▸ WORK INSTRUCTION: Reproduce the listing below precisely, leaving every line intact.

Start of SOURCE DATA
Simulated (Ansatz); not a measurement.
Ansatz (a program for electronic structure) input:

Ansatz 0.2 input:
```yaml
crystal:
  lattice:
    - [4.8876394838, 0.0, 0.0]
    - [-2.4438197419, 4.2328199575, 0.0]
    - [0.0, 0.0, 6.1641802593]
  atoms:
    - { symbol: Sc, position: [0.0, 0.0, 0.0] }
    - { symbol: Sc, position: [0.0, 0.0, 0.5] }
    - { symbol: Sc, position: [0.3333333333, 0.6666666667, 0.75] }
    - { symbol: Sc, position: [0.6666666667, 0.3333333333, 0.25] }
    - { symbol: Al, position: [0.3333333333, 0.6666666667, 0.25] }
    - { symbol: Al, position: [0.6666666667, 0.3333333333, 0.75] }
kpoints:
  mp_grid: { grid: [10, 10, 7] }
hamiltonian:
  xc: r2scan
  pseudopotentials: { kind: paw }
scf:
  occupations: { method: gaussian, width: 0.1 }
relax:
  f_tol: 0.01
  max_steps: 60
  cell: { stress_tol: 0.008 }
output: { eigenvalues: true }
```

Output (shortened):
End of SOURCE DATA

▸ RESPONSE AREA:
Simulated (Ansatz); not a measurement.
Ansatz (a program for electronic structure) input:

Ansatz 0.2 input:
```yaml
crystal:
  lattice:
    - [4.8876394838, 0.0, 0.0]
    - [-2.4438197419, 4.2328199575, 0.0]
    - [0.0, 0.0, 6.1641802593]
  atoms:
    - { symbol: Sc, position: [0.0, 0.0, 0.0] }
    - { symbol: Sc, position: [0.0, 0.0, 0.5] }
    - { symbol: Sc, position: [0.3333333333, 0.6666666667, 0.75] }
    - { symbol: Sc, position: [0.6666666667, 0.3333333333, 0.25] }
    - { symbol: Al, position: [0.3333333333, 0.6666666667, 0.25] }
    - { symbol: Al, position: [0.6666666667, 0.3333333333, 0.75] }
kpoints:
  mp_grid: { grid: [10, 10, 7] }
hamiltonian:
  xc: r2scan
  pseudopotentials: { kind: paw }
scf:
  occupations: { method: gaussian, width: 0.1 }
relax:
  f_tol: 0.01
  max_steps: 60
  cell: { stress_tol: 0.008 }
output: { eigenvalues: true }
```

Output (shortened):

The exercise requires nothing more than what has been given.